→ Work order
Please give back only the lines below from the one containing "The same molecule" to the one containing "### Which arrow", each repeated word for word, both ends included.

→ Data supplied
◇ ◇ ◇ ◇ ◇ ◇ ◇

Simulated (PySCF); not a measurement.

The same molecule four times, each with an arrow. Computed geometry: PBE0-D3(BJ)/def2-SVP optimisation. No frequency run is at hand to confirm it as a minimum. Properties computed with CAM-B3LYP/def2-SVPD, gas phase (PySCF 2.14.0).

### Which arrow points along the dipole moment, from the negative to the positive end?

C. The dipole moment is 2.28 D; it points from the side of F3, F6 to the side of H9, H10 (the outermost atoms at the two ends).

◇ ◇ ◇ ◇ ◇ ◇ ◇

→ Task output
The same molecule four times, each with an arrow. Computed geometry: PBE0-D3(BJ)/def2-SVP optimisation. No frequency run is at hand to confirm it as a minimum. Properties computed with CAM-B3LYP/def2-SVPD, gas phase (PySCF 2.14.0).

### Which arrow points along the dipole moment, from the negative to the positive end?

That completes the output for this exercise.